## Required action
Give back the entire listing verbatim.

Dataset entries Start Marker

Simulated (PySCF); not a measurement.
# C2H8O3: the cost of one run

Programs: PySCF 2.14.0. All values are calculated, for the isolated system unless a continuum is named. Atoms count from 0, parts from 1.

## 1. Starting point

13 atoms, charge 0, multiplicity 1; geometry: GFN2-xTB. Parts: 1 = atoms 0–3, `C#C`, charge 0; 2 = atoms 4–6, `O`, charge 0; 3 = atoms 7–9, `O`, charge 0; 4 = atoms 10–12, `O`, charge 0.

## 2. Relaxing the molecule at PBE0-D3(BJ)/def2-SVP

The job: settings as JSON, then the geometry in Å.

Dataset entries End Marker

## Answer box
Simulated (PySCF); not a measurement.
# C2H8O3: the cost of one run

Programs: PySCF 2.14.0. All values are calculated, for the isolated system unless a continuum is named. Atoms count from 0, parts from 1.

## 1. Starting point

13 atoms, charge 0, multiplicity 1; geometry: GFN2-xTB. Parts: 1 = atoms 0–3, `C#C`, charge 0; 2 = atoms 4–6, `O`, charge 0; 3 = atoms 7–9, `O`, charge 0; 4 = atoms 10–12, `O`, charge 0.

## 2. Relaxing the molecule at PBE0-D3(BJ)/def2-SVP

The job: settings as JSON, then the geometry in Å.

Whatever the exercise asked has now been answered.